* _Dataset records_:
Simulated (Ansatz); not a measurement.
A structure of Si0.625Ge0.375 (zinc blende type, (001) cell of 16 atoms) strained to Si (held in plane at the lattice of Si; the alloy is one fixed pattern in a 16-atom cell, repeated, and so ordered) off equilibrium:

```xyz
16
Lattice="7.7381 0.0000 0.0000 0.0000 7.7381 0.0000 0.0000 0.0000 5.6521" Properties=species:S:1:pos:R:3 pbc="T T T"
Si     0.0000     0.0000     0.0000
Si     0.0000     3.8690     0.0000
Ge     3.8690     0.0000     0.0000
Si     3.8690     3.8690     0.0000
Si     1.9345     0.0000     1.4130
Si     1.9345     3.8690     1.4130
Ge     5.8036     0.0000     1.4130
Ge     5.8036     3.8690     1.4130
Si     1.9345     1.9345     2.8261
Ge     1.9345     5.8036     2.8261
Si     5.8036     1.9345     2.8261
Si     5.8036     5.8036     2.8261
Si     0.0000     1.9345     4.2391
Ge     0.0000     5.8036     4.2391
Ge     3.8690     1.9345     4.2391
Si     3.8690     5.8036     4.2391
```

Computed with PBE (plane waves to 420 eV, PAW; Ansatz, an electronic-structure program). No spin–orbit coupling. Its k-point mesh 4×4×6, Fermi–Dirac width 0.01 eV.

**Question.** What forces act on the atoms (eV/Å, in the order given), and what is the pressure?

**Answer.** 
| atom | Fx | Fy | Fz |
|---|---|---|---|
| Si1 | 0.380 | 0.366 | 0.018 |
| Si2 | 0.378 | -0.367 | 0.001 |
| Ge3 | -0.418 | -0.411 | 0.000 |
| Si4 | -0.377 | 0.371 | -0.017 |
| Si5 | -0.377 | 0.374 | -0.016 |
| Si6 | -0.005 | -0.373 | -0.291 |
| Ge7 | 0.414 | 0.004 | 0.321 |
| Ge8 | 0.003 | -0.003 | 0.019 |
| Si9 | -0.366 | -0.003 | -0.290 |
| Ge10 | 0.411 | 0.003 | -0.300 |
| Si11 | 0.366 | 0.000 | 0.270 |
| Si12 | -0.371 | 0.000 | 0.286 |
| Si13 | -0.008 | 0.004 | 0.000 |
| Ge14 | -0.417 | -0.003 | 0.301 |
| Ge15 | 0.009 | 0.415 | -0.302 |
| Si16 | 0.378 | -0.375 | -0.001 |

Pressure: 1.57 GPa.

* _Requirement_: Output each line of the records above exactly, beginning at the first, and stop once the line containing "0.003 | -0.300 |" has been output.

* _Answer area_:
Simulated (Ansatz); not a measurement.
A structure of Si0.625Ge0.375 (zinc blende type, (001) cell of 16 atoms) strained to Si (held in plane at the lattice of Si; the alloy is one fixed pattern in a 16-atom cell, repeated, and so ordered) off equilibrium:

```xyz
16
Lattice="7.7381 0.0000 0.0000 0.0000 7.7381 0.0000 0.0000 0.0000 5.6521" Properties=species:S:1:pos:R:3 pbc="T T T"
Si     0.0000     0.0000     0.0000
Si     0.0000     3.8690     0.0000
Ge     3.8690     0.0000     0.0000
Si     3.8690     3.8690     0.0000
Si     1.9345     0.0000     1.4130
Si     1.9345     3.8690     1.4130
Ge     5.8036     0.0000     1.4130
Ge     5.8036     3.8690     1.4130
Si     1.9345     1.9345     2.8261
Ge     1.9345     5.8036     2.8261
Si     5.8036     1.9345     2.8261
Si     5.8036     5.8036     2.8261
Si     0.0000     1.9345     4.2391
Ge     0.0000     5.8036     4.2391
Ge     3.8690     1.9345     4.2391
Si     3.8690     5.8036     4.2391
```

Computed with PBE (plane waves to 420 eV, PAW; Ansatz, an electronic-structure program). No spin–orbit coupling. Its k-point mesh 4×4×6, Fermi–Dirac width 0.01 eV.

**Question.** What forces act on the atoms (eV/Å, in the order given), and what is the pressure?

**Answer.** 
| atom | Fx | Fy | Fz |
|---|---|---|---|
| Si1 | 0.380 | 0.366 | 0.018 |
| Si2 | 0.378 | -0.367 | 0.001 |
| Ge3 | -0.418 | -0.411 | 0.000 |
| Si4 | -0.377 | 0.371 | -0.017 |
| Si5 | -0.377 | 0.374 | -0.016 |
| Si6 | -0.005 | -0.373 | -0.291 |
| Ge7 | 0.414 | 0.004 | 0.321 |
| Ge8 | 0.003 | -0.003 | 0.019 |
| Si9 | -0.366 | -0.003 | -0.290 |
| Ge10 | 0.411 | 0.003 | -0.300 |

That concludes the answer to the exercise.